-=-=-=-=-

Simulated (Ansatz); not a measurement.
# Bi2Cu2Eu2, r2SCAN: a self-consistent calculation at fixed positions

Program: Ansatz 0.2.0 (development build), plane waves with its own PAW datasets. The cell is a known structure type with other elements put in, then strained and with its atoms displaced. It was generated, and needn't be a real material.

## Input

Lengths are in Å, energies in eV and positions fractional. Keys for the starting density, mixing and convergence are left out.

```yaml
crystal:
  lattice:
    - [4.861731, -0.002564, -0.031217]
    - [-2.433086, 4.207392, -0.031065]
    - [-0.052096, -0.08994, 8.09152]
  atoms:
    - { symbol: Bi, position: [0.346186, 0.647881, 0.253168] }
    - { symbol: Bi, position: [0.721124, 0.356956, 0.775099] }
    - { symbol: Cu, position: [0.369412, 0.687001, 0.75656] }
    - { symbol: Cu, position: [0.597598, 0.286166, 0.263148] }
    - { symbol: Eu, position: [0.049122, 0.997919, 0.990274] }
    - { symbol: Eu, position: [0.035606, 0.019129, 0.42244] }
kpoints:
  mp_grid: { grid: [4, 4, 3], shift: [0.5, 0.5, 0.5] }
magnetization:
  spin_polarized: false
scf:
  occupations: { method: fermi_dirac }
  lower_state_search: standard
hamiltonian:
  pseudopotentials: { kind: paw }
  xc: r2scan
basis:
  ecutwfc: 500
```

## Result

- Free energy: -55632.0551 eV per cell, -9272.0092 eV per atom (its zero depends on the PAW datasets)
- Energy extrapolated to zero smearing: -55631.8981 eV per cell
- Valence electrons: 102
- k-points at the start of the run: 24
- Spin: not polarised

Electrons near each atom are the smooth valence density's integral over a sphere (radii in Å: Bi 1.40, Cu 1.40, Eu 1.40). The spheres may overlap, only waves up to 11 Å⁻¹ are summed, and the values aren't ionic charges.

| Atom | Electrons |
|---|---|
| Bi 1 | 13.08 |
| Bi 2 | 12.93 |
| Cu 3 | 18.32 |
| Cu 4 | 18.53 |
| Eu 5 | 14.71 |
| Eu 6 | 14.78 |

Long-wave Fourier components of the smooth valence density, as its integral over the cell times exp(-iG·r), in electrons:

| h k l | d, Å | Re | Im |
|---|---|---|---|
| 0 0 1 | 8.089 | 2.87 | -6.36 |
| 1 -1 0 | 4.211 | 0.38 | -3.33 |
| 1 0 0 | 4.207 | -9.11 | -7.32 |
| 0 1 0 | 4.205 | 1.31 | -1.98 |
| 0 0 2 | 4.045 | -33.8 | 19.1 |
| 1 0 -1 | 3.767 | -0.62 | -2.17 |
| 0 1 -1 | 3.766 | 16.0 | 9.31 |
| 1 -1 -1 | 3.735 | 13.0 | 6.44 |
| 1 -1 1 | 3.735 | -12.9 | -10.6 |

-=-=-=-=-

* Requirement *
Only the lines from the start of the material through the line containing "13.0 | 6.44 |" should be repeated, and they should be repeated exactly.

* Written solution *
Simulated (Ansatz); not a measurement.
# Bi2Cu2Eu2, r2SCAN: a self-consistent calculation at fixed positions

Program: Ansatz 0.2.0 (development build), plane waves with its own PAW datasets. The cell is a known structure type with other elements put in, then strained and with its atoms displaced. It was generated, and needn't be a real material.

## Input

Lengths are in Å, energies in eV and positions fractional. Keys for the starting density, mixing and convergence are left out.

```yaml
crystal:
  lattice:
    - [4.861731, -0.002564, -0.031217]
    - [-2.433086, 4.207392, -0.031065]
    - [-0.052096, -0.08994, 8.09152]
  atoms:
    - { symbol: Bi, position: [0.346186, 0.647881, 0.253168] }
    - { symbol: Bi, position: [0.721124, 0.356956, 0.775099] }
    - { symbol: Cu, position: [0.369412, 0.687001, 0.75656] }
    - { symbol: Cu, position: [0.597598, 0.286166, 0.263148] }
    - { symbol: Eu, position: [0.049122, 0.997919, 0.990274] }
    - { symbol: Eu, position: [0.035606, 0.019129, 0.42244] }
kpoints:
  mp_grid: { grid: [4, 4, 3], shift: [0.5, 0.5, 0.5] }
magnetization:
  spin_polarized: false
scf:
  occupations: { method: fermi_dirac }
  lower_state_search: standard
hamiltonian:
  pseudopotentials: { kind: paw }
  xc: r2scan
basis:
  ecutwfc: 500
```

## Result

- Free energy: -55632.0551 eV per cell, -9272.0092 eV per atom (its zero depends on the PAW datasets)
- Energy extrapolated to zero smearing: -55631.8981 eV per cell
- Valence electrons: 102
- k-points at the start of the run: 24
- Spin: not polarised

Electrons near each atom are the smooth valence density's integral over a sphere (radii in Å: Bi 1.40, Cu 1.40, Eu 1.40). The spheres may overlap, only waves up to 11 Å⁻¹ are summed, and the values aren't ionic charges.

| Atom | Electrons |
|---|---|
| Bi 1 | 13.08 |
| Bi 2 | 12.93 |
| Cu 3 | 18.32 |
| Cu 4 | 18.53 |
| Eu 5 | 14.71 |
| Eu 6 | 14.78 |

Long-wave Fourier components of the smooth valence density, as its integral over the cell times exp(-iG·r), in electrons:

| h k l | d, Å | Re | Im |
|---|---|---|---|
| 0 0 1 | 8.089 | 2.87 | -6.36 |
| 1 -1 0 | 4.211 | 0.38 | -3.33 |
| 1 0 0 | 4.207 | -9.11 | -7.32 |
| 0 1 0 | 4.205 | 1.31 | -1.98 |
| 0 0 2 | 4.045 | -33.8 | 19.1 |
| 1 0 -1 | 3.767 | -0.62 | -2.17 |
| 0 1 -1 | 3.766 | 16.0 | 9.31 |
| 1 -1 -1 | 3.735 | 13.0 | 6.44 |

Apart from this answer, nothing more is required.